### Provided information

__________

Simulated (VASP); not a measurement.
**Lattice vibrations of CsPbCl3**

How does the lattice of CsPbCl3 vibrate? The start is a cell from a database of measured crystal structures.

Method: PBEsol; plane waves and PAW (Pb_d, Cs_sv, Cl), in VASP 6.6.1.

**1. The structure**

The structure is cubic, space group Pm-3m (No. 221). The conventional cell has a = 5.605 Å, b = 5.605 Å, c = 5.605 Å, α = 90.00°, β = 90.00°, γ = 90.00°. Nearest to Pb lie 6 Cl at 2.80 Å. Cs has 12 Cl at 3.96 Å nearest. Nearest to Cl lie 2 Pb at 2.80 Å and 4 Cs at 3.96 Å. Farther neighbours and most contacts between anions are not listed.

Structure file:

__________

### Activity
Reproduce the material above, every line of it, exactly.

### Written response
Simulated (VASP); not a measurement.
**Lattice vibrations of CsPbCl3**

How does the lattice of CsPbCl3 vibrate? The start is a cell from a database of measured crystal structures.

Method: PBEsol; plane waves and PAW (Pb_d, Cs_sv, Cl), in VASP 6.6.1.

**1. The structure**

The structure is cubic, space group Pm-3m (No. 221). The conventional cell has a = 5.605 Å, b = 5.605 Å, c = 5.605 Å, α = 90.00°, β = 90.00°, γ = 90.00°. Nearest to Pb lie 6 Cl at 2.80 Å. Cs has 12 Cl at 3.96 Å nearest. Nearest to Cl lie 2 Pb at 2.80 Å and 4 Cs at 3.96 Å. Farther neighbours and most contacts between anions are not listed.

Structure file:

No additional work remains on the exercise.